——

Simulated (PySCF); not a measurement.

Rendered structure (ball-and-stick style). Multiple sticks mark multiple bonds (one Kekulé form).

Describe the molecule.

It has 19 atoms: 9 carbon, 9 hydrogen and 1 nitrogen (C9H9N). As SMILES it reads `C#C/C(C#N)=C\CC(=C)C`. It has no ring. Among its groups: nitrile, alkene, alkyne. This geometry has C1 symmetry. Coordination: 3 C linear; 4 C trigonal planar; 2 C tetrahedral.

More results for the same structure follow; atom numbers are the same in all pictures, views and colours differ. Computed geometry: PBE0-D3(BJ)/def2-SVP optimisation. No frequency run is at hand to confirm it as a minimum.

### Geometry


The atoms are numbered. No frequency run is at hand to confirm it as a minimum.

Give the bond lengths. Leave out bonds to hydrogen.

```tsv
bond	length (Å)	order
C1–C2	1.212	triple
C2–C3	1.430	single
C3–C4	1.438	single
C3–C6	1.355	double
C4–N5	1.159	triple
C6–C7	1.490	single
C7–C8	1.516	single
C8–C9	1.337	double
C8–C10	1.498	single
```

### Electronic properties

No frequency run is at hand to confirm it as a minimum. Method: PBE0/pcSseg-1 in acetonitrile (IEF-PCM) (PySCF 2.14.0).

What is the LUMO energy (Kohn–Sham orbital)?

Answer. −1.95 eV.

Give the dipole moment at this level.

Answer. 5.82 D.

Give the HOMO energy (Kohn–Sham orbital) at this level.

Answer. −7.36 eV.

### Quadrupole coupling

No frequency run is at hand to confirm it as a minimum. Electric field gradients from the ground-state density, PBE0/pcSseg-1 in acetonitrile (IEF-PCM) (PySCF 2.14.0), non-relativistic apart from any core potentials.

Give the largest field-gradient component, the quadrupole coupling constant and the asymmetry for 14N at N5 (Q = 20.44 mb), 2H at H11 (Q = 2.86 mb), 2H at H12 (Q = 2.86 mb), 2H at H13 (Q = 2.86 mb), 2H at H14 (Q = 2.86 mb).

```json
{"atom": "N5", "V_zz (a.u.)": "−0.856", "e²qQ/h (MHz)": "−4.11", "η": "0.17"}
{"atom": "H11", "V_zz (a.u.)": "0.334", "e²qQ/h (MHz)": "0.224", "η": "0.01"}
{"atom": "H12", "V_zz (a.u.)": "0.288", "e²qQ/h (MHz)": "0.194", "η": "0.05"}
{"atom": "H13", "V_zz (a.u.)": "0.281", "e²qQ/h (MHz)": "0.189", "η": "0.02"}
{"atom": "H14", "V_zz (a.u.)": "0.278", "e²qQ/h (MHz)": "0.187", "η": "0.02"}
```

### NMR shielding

——

Action item => Copy the lines above exactly, beginning at the line that has "### Electronic properties" and stopping after the line that has "any core potentials.", and omit the rest.

Exercise output =>
### Electronic properties

No frequency run is at hand to confirm it as a minimum. Method: PBE0/pcSseg-1 in acetonitrile (IEF-PCM) (PySCF 2.14.0).

What is the LUMO energy (Kohn–Sham orbital)?

Answer. −1.95 eV.

Give the dipole moment at this level.

Answer. 5.82 D.

Give the HOMO energy (Kohn–Sham orbital) at this level.

Answer. −7.36 eV.

### Quadrupole coupling

No frequency run is at hand to confirm it as a minimum. Electric field gradients from the ground-state density, PBE0/pcSseg-1 in acetonitrile (IEF-PCM) (PySCF 2.14.0), non-relativistic apart from any core potentials.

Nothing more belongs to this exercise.